Dataset entries:
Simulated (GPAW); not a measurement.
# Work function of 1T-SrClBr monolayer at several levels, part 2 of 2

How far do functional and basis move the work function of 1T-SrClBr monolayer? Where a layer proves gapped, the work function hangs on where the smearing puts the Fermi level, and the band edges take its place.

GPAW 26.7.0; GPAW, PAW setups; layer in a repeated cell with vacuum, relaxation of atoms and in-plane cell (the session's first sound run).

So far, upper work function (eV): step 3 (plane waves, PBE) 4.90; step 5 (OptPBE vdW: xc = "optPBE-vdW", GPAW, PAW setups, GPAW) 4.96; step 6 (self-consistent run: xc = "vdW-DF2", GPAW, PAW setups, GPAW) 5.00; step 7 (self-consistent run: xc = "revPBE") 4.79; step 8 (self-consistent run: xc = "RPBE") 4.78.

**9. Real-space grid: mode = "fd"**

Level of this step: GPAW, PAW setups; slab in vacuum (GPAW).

Exercise:
Extract exactly and only the lines above from the line containing "GPAW 26.7.0; GPAW, PAW" through the line containing "So far, upper", both end lines included.

Expected answer:
GPAW 26.7.0; GPAW, PAW setups; layer in a repeated cell with vacuum, relaxation of atoms and in-plane cell (the session's first sound run).

So far, upper work function (eV): step 3 (plane waves, PBE) 4.90; step 5 (OptPBE vdW: xc = "optPBE-vdW", GPAW, PAW setups, GPAW) 4.96; step 6 (self-consistent run: xc = "vdW-DF2", GPAW, PAW setups, GPAW) 5.00; step 7 (self-consistent run: xc = "revPBE") 4.79; step 8 (self-consistent run: xc = "RPBE") 4.78.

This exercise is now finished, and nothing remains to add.